Work task
Lines from the top of the entries through the line that has "(Ti_sv, O, H)." must be duplicated exactly, and no others.

Information
Content starts

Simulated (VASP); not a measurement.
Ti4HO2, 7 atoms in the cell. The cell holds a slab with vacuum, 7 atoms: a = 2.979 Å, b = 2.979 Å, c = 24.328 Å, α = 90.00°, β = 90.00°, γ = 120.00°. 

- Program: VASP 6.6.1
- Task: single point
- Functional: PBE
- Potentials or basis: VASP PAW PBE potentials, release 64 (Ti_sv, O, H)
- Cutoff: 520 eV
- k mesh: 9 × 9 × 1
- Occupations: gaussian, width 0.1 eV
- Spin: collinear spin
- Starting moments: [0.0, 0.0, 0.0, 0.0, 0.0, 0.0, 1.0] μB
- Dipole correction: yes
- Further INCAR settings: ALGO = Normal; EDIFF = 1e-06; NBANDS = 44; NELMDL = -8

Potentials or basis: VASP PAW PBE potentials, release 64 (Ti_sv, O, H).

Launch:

Content ends

Response box
Simulated (VASP); not a measurement.
Ti4HO2, 7 atoms in the cell. The cell holds a slab with vacuum, 7 atoms: a = 2.979 Å, b = 2.979 Å, c = 24.328 Å, α = 90.00°, β = 90.00°, γ = 120.00°. 

- Program: VASP 6.6.1
- Task: single point
- Functional: PBE
- Potentials or basis: VASP PAW PBE potentials, release 64 (Ti_sv, O, H)
- Cutoff: 520 eV
- k mesh: 9 × 9 × 1
- Occupations: gaussian, width 0.1 eV
- Spin: collinear spin
- Starting moments: [0.0, 0.0, 0.0, 0.0, 0.0, 0.0, 1.0] μB
- Dipole correction: yes
- Further INCAR settings: ALGO = Normal; EDIFF = 1e-06; NBANDS = 44; NELMDL = -8

Potentials or basis: VASP PAW PBE potentials, release 64 (Ti_sv, O, H).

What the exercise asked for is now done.